────────────────────

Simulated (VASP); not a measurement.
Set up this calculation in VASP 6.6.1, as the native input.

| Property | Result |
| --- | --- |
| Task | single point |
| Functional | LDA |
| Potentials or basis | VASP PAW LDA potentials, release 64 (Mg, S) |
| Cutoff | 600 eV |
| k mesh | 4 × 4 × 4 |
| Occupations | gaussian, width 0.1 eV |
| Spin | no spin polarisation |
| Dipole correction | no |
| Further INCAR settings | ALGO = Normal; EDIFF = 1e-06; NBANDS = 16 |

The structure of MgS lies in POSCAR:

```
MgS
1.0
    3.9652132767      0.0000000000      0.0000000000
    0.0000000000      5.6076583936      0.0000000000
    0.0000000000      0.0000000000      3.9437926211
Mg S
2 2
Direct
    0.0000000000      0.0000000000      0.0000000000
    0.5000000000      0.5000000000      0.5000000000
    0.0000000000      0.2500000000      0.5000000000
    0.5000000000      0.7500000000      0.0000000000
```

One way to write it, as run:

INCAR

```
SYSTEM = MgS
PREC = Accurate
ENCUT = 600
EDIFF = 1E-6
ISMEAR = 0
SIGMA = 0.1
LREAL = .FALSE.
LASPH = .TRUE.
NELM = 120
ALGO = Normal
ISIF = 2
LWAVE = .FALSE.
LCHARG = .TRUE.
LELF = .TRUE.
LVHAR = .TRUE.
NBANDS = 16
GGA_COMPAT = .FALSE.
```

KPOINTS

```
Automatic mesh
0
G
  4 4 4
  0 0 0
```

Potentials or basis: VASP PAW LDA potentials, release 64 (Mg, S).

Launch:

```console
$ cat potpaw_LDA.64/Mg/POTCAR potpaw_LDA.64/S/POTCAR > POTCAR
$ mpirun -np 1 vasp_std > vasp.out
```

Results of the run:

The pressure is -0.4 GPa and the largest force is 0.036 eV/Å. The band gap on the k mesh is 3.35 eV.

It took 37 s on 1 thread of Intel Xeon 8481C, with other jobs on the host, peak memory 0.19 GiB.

────────────────────

### REQUIRED ACTION
An exact, complete copy of the lines above from the one with "NBANDS = 16 |" through the one with "The pressure is" is the whole answer.

### TASK RESULT
| Further INCAR settings | ALGO = Normal; EDIFF = 1e-06; NBANDS = 16 |

The structure of MgS lies in POSCAR:

```
MgS
1.0
    3.9652132767      0.0000000000      0.0000000000
    0.0000000000      5.6076583936      0.0000000000
    0.0000000000      0.0000000000      3.9437926211
Mg S
2 2
Direct
    0.0000000000      0.0000000000      0.0000000000
    0.5000000000      0.5000000000      0.5000000000
    0.0000000000      0.2500000000      0.5000000000
    0.5000000000      0.7500000000      0.0000000000
```

One way to write it, as run:

INCAR

```
SYSTEM = MgS
PREC = Accurate
ENCUT = 600
EDIFF = 1E-6
ISMEAR = 0
SIGMA = 0.1
LREAL = .FALSE.
LASPH = .TRUE.
NELM = 120
ALGO = Normal
ISIF = 2
LWAVE = .FALSE.
LCHARG = .TRUE.
LELF = .TRUE.
LVHAR = .TRUE.
NBANDS = 16
GGA_COMPAT = .FALSE.
```

KPOINTS

```
Automatic mesh
0
G
  4 4 4
  0 0 0
```

Potentials or basis: VASP PAW LDA potentials, release 64 (Mg, S).

Launch:

```console
$ cat potpaw_LDA.64/Mg/POTCAR potpaw_LDA.64/S/POTCAR > POTCAR
$ mpirun -np 1 vasp_std > vasp.out
```

Results of the run:

The pressure is -0.4 GPa and the largest force is 0.036 eV/Å. The band gap on the k mesh is 3.35 eV.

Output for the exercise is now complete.